**Dataset excerpts**:
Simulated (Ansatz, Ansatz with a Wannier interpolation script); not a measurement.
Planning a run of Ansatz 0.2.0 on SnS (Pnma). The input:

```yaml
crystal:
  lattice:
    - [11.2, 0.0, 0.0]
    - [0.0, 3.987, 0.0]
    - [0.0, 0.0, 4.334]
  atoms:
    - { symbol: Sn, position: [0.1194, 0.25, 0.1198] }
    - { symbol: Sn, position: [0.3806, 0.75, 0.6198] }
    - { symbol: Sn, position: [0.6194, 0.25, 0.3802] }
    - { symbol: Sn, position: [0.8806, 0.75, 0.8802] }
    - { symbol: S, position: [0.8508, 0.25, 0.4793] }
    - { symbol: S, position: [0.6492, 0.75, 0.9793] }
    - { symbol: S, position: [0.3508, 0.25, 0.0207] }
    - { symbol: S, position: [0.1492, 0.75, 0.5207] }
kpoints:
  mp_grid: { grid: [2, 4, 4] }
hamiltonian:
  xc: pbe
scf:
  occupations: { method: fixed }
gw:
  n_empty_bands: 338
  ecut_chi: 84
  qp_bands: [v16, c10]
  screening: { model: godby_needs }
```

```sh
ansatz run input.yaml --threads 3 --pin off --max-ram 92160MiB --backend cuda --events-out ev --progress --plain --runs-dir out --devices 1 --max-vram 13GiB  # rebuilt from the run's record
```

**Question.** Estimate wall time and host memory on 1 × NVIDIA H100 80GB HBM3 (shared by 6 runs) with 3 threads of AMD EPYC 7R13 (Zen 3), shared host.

**Brief**:
Write back every line of the material exactly as it was provided.

**Reply**:
Simulated (Ansatz, Ansatz with a Wannier interpolation script); not a measurement.
Planning a run of Ansatz 0.2.0 on SnS (Pnma). The input:

```yaml
crystal:
  lattice:
    - [11.2, 0.0, 0.0]
    - [0.0, 3.987, 0.0]
    - [0.0, 0.0, 4.334]
  atoms:
    - { symbol: Sn, position: [0.1194, 0.25, 0.1198] }
    - { symbol: Sn, position: [0.3806, 0.75, 0.6198] }
    - { symbol: Sn, position: [0.6194, 0.25, 0.3802] }
    - { symbol: Sn, position: [0.8806, 0.75, 0.8802] }
    - { symbol: S, position: [0.8508, 0.25, 0.4793] }
    - { symbol: S, position: [0.6492, 0.75, 0.9793] }
    - { symbol: S, position: [0.3508, 0.25, 0.0207] }
    - { symbol: S, position: [0.1492, 0.75, 0.5207] }
kpoints:
  mp_grid: { grid: [2, 4, 4] }
hamiltonian:
  xc: pbe
scf:
  occupations: { method: fixed }
gw:
  n_empty_bands: 338
  ecut_chi: 84
  qp_bands: [v16, c10]
  screening: { model: godby_needs }
```

```sh
ansatz run input.yaml --threads 3 --pin off --max-ram 92160MiB --backend cuda --events-out ev --progress --plain --runs-dir out --devices 1 --max-vram 13GiB  # rebuilt from the run's record
```

**Question.** Estimate wall time and host memory on 1 × NVIDIA H100 80GB HBM3 (shared by 6 runs) with 3 threads of AMD EPYC 7R13 (Zen 3), shared host.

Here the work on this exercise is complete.